**RAW DATA**.
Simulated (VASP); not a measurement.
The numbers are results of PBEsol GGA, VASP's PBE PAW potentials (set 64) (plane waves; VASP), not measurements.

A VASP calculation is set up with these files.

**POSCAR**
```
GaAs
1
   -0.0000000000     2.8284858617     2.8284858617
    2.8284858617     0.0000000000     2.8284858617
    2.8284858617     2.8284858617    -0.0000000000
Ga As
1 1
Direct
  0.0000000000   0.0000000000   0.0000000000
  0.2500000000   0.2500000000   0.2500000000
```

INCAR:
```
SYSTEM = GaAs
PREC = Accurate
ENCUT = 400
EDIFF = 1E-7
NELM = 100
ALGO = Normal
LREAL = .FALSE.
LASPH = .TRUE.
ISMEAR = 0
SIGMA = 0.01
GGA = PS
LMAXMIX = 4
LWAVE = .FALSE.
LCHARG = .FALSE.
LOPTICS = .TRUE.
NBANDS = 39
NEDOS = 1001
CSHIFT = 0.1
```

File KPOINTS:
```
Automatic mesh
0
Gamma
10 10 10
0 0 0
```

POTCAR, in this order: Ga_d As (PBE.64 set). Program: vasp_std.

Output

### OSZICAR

**WORK INSTRUCTION**. Copy all data exactly, start to finish.

**EXPECTED ANSWER**.
Simulated (VASP); not a measurement.
The numbers are results of PBEsol GGA, VASP's PBE PAW potentials (set 64) (plane waves; VASP), not measurements.

A VASP calculation is set up with these files.

**POSCAR**
```
GaAs
1
   -0.0000000000     2.8284858617     2.8284858617
    2.8284858617     0.0000000000     2.8284858617
    2.8284858617     2.8284858617    -0.0000000000
Ga As
1 1
Direct
  0.0000000000   0.0000000000   0.0000000000
  0.2500000000   0.2500000000   0.2500000000
```

INCAR:
```
SYSTEM = GaAs
PREC = Accurate
ENCUT = 400
EDIFF = 1E-7
NELM = 100
ALGO = Normal
LREAL = .FALSE.
LASPH = .TRUE.
ISMEAR = 0
SIGMA = 0.01
GGA = PS
LMAXMIX = 4
LWAVE = .FALSE.
LCHARG = .FALSE.
LOPTICS = .TRUE.
NBANDS = 39
NEDOS = 1001
CSHIFT = 0.1
```

File KPOINTS:
```
Automatic mesh
0
Gamma
10 10 10
0 0 0
```

POTCAR, in this order: Ga_d As (PBE.64 set). Program: vasp_std.

Output

### OSZICAR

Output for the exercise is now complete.